▸ Work task:
Set down each line of the data below exactly.

▸ Recorded information:
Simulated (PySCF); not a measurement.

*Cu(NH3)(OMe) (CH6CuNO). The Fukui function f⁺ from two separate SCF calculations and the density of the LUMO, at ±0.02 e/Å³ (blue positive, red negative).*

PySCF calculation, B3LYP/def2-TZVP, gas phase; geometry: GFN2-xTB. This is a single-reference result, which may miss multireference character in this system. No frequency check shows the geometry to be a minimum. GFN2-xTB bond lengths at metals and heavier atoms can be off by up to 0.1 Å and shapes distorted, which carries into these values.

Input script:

▸ Exercise solution:
Simulated (PySCF); not a measurement.

*Cu(NH3)(OMe) (CH6CuNO). The Fukui function f⁺ from two separate SCF calculations and the density of the LUMO, at ±0.02 e/Å³ (blue positive, red negative).*

PySCF calculation, B3LYP/def2-TZVP, gas phase; geometry: GFN2-xTB. This is a single-reference result, which may miss multireference character in this system. No frequency check shows the geometry to be a minimum. GFN2-xTB bond lengths at metals and heavier atoms can be off by up to 0.1 Å and shapes distorted, which carries into these values.

Input script:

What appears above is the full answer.